Top of STORED DATA

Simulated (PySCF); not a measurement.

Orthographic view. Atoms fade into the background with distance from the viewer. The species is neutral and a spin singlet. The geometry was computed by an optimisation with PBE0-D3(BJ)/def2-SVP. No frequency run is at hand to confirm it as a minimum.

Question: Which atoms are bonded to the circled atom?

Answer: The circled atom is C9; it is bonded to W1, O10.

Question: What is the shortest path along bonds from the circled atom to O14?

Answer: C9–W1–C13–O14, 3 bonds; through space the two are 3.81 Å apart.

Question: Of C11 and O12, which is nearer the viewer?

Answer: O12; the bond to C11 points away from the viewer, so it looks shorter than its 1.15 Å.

Bottom of STORED DATA

* ACTIVITY: Write out exactly the lines between the start of the entries and the line containing "Question: Of C11", including that line and the first one.

* TASK RESPONSE:
Simulated (PySCF); not a measurement.

Orthographic view. Atoms fade into the background with distance from the viewer. The species is neutral and a spin singlet. The geometry was computed by an optimisation with PBE0-D3(BJ)/def2-SVP. No frequency run is at hand to confirm it as a minimum.

Question: Which atoms are bonded to the circled atom?

Answer: The circled atom is C9; it is bonded to W1, O10.

Question: What is the shortest path along bonds from the circled atom to O14?

Answer: C9–W1–C13–O14, 3 bonds; through space the two are 3.81 Å apart.

Question: Of C11 and O12, which is nearer the viewer?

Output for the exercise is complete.